* [Record set]
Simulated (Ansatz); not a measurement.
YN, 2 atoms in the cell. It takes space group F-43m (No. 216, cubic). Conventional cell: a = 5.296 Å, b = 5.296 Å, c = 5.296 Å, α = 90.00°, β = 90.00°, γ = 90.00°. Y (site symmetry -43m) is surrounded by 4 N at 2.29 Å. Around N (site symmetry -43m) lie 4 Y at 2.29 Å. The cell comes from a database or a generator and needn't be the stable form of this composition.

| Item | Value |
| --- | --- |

* [Required action] Reproduce every line of the data verbatim.

* [Exercise output]
Simulated (Ansatz); not a measurement.
YN, 2 atoms in the cell. It takes space group F-43m (No. 216, cubic). Conventional cell: a = 5.296 Å, b = 5.296 Å, c = 5.296 Å, α = 90.00°, β = 90.00°, γ = 90.00°. Y (site symmetry -43m) is surrounded by 4 N at 2.29 Å. Around N (site symmetry -43m) lie 4 Y at 2.29 Å. The cell comes from a database or a generator and needn't be the stable form of this composition.

| Item | Value |
| --- | --- |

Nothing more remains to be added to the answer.